• DATA EXTRACT
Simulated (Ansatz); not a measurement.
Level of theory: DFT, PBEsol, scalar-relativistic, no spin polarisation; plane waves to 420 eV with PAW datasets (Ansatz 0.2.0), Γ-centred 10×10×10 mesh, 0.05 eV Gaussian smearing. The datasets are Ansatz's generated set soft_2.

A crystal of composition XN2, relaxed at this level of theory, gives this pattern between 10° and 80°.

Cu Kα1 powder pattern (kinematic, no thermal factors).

• ASSIGNED TASK
From the first line to the last, copy the records without alteration.

• ANSWER BOX
Simulated (Ansatz); not a measurement.
Level of theory: DFT, PBEsol, scalar-relativistic, no spin polarisation; plane waves to 420 eV with PAW datasets (Ansatz 0.2.0), Γ-centred 10×10×10 mesh, 0.05 eV Gaussian smearing. The datasets are Ansatz's generated set soft_2.

A crystal of composition XN2, relaxed at this level of theory, gives this pattern between 10° and 80°.

Cu Kα1 powder pattern (kinematic, no thermal factors).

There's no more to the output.